- Assignment: Retype the records in full, exactly as they stand.

- Study material:
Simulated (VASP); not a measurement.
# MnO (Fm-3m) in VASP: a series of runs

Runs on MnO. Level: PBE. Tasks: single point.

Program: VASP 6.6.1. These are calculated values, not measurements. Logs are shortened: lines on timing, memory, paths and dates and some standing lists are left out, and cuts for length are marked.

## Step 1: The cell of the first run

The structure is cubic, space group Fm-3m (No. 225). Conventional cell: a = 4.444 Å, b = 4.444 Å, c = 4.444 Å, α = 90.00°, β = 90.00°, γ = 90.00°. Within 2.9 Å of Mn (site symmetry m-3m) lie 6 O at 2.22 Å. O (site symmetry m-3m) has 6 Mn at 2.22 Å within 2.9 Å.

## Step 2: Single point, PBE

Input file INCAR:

- Written solution:
Simulated (VASP); not a measurement.
# MnO (Fm-3m) in VASP: a series of runs

Runs on MnO. Level: PBE. Tasks: single point.

Program: VASP 6.6.1. These are calculated values, not measurements. Logs are shortened: lines on timing, memory, paths and dates and some standing lists are left out, and cuts for length are marked.

## Step 1: The cell of the first run

The structure is cubic, space group Fm-3m (No. 225). Conventional cell: a = 4.444 Å, b = 4.444 Å, c = 4.444 Å, α = 90.00°, β = 90.00°, γ = 90.00°. Within 2.9 Å of Mn (site symmetry m-3m) lie 6 O at 2.22 Å. O (site symmetry m-3m) has 6 Mn at 2.22 Å within 2.9 Å.

## Step 2: Single point, PBE

Input file INCAR:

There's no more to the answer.